Required action
Begin with the first line of the entries below. Copy each line exactly, stopping after the one that contains "Geometry: atoms displaced".

------------------------

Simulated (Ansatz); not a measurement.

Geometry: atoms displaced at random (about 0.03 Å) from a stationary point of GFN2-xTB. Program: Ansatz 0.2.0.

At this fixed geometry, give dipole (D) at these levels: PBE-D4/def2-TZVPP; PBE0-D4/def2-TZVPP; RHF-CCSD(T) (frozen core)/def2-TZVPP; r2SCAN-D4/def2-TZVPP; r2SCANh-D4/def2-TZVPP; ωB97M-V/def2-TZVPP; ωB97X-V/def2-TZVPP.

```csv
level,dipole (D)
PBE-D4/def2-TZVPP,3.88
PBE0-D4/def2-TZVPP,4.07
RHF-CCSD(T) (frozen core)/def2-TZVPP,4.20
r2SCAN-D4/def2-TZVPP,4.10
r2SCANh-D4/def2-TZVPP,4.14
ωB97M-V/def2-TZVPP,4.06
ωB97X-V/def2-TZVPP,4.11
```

------------------------

Response box
Simulated (Ansatz); not a measurement.

Geometry: atoms displaced at random (about 0.03 Å) from a stationary point of GFN2-xTB. Program: Ansatz 0.2.0.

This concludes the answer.